■ **ACTION ITEM**: Nothing but the lines from the start of the records below through the line that has "Task: Estimate the wall time of this run." should appear, each exactly as given.

◇ ◇ ◇ ◇

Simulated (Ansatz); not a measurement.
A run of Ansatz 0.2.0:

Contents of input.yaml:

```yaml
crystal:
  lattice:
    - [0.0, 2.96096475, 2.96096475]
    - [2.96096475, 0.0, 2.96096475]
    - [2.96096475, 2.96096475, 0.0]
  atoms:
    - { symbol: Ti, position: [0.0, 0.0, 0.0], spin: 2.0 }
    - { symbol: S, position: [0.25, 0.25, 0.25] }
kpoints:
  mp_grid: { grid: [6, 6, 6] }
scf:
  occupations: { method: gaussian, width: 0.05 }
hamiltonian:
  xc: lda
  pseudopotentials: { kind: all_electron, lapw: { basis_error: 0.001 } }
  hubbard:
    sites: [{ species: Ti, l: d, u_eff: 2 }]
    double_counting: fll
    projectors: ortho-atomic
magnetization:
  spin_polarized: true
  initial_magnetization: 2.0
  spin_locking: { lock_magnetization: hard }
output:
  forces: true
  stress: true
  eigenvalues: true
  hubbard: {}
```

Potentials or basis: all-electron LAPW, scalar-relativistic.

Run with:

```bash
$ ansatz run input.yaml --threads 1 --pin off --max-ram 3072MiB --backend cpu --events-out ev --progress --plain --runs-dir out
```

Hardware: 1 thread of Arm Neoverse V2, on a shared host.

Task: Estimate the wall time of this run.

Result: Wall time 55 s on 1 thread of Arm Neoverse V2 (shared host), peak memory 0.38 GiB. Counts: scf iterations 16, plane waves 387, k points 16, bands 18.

◇ ◇ ◇ ◇

■ **TASK OUTPUT**:
Simulated (Ansatz); not a measurement.
A run of Ansatz 0.2.0:

Contents of input.yaml:

```yaml
crystal:
  lattice:
    - [0.0, 2.96096475, 2.96096475]
    - [2.96096475, 0.0, 2.96096475]
    - [2.96096475, 2.96096475, 0.0]
  atoms:
    - { symbol: Ti, position: [0.0, 0.0, 0.0], spin: 2.0 }
    - { symbol: S, position: [0.25, 0.25, 0.25] }
kpoints:
  mp_grid: { grid: [6, 6, 6] }
scf:
  occupations: { method: gaussian, width: 0.05 }
hamiltonian:
  xc: lda
  pseudopotentials: { kind: all_electron, lapw: { basis_error: 0.001 } }
  hubbard:
    sites: [{ species: Ti, l: d, u_eff: 2 }]
    double_counting: fll
    projectors: ortho-atomic
magnetization:
  spin_polarized: true
  initial_magnetization: 2.0
  spin_locking: { lock_magnetization: hard }
output:
  forces: true
  stress: true
  eigenvalues: true
  hubbard: {}
```

Potentials or basis: all-electron LAPW, scalar-relativistic.

Run with:

```bash
$ ansatz run input.yaml --threads 1 --pin off --max-ram 3072MiB --backend cpu --events-out ev --progress --plain --runs-dir out
```

Hardware: 1 thread of Arm Neoverse V2, on a shared host.

Task: Estimate the wall time of this run.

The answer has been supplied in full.